### Brief
Reproduce all records exactly.

▼

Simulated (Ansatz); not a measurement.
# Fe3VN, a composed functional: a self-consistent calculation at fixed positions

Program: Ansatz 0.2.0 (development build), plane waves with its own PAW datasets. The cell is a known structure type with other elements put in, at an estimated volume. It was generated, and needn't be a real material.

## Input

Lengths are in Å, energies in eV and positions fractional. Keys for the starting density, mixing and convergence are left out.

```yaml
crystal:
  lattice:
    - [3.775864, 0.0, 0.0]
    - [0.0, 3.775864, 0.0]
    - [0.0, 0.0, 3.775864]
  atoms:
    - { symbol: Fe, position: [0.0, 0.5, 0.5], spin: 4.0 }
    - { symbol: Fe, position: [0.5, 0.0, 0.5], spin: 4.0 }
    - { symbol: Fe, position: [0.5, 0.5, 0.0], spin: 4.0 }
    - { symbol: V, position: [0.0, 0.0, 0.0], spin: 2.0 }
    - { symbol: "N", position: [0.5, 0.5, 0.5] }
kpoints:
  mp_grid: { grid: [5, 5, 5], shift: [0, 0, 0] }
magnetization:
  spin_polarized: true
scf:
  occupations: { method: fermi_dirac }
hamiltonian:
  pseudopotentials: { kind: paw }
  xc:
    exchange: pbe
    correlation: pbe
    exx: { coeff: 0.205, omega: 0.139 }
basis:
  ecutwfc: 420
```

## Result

▲

### Response box
Simulated (Ansatz); not a measurement.
# Fe3VN, a composed functional: a self-consistent calculation at fixed positions

Program: Ansatz 0.2.0 (development build), plane waves with its own PAW datasets. The cell is a known structure type with other elements put in, at an estimated volume. It was generated, and needn't be a real material.

## Input

Lengths are in Å, energies in eV and positions fractional. Keys for the starting density, mixing and convergence are left out.

```yaml
crystal:
  lattice:
    - [3.775864, 0.0, 0.0]
    - [0.0, 3.775864, 0.0]
    - [0.0, 0.0, 3.775864]
  atoms:
    - { symbol: Fe, position: [0.0, 0.5, 0.5], spin: 4.0 }
    - { symbol: Fe, position: [0.5, 0.0, 0.5], spin: 4.0 }
    - { symbol: Fe, position: [0.5, 0.5, 0.0], spin: 4.0 }
    - { symbol: V, position: [0.0, 0.0, 0.0], spin: 2.0 }
    - { symbol: "N", position: [0.5, 0.5, 0.5] }
kpoints:
  mp_grid: { grid: [5, 5, 5], shift: [0, 0, 0] }
magnetization:
  spin_polarized: true
scf:
  occupations: { method: fermi_dirac }
hamiltonian:
  pseudopotentials: { kind: paw }
  xc:
    exchange: pbe
    correlation: pbe
    exx: { coeff: 0.205, omega: 0.139 }
basis:
  ecutwfc: 420
```

## Result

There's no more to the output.